- Data section:
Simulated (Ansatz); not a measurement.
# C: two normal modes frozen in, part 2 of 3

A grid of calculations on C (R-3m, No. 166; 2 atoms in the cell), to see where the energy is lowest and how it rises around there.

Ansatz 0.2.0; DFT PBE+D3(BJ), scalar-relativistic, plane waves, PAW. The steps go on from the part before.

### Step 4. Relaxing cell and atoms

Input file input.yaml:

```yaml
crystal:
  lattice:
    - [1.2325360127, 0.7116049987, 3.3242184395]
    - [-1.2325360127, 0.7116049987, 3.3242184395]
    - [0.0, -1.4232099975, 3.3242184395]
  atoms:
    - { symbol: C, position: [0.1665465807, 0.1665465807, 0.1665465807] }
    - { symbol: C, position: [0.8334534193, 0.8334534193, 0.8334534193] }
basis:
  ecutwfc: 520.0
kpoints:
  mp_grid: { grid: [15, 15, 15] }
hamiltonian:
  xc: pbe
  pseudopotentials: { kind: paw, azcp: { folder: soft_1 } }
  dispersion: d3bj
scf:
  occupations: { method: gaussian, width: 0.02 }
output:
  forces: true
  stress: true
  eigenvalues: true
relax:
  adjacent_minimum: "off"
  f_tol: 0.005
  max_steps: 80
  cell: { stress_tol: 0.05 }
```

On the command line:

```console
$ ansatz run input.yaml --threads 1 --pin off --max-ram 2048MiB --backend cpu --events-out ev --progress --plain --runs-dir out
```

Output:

- Action item: Exactly as they appear above, the records are to be transcribed in full.

- Exercise result:
Simulated (Ansatz); not a measurement.
# C: two normal modes frozen in, part 2 of 3

A grid of calculations on C (R-3m, No. 166; 2 atoms in the cell), to see where the energy is lowest and how it rises around there.

Ansatz 0.2.0; DFT PBE+D3(BJ), scalar-relativistic, plane waves, PAW. The steps go on from the part before.

### Step 4. Relaxing cell and atoms

Input file input.yaml:

```yaml
crystal:
  lattice:
    - [1.2325360127, 0.7116049987, 3.3242184395]
    - [-1.2325360127, 0.7116049987, 3.3242184395]
    - [0.0, -1.4232099975, 3.3242184395]
  atoms:
    - { symbol: C, position: [0.1665465807, 0.1665465807, 0.1665465807] }
    - { symbol: C, position: [0.8334534193, 0.8334534193, 0.8334534193] }
basis:
  ecutwfc: 520.0
kpoints:
  mp_grid: { grid: [15, 15, 15] }
hamiltonian:
  xc: pbe
  pseudopotentials: { kind: paw, azcp: { folder: soft_1 } }
  dispersion: d3bj
scf:
  occupations: { method: gaussian, width: 0.02 }
output:
  forces: true
  stress: true
  eigenvalues: true
relax:
  adjacent_minimum: "off"
  f_tol: 0.005
  max_steps: 80
  cell: { stress_tol: 0.05 }
```

On the command line:

```console
$ ansatz run input.yaml --threads 1 --pin off --max-ram 2048MiB --backend cpu --events-out ev --progress --plain --runs-dir out
```

Output:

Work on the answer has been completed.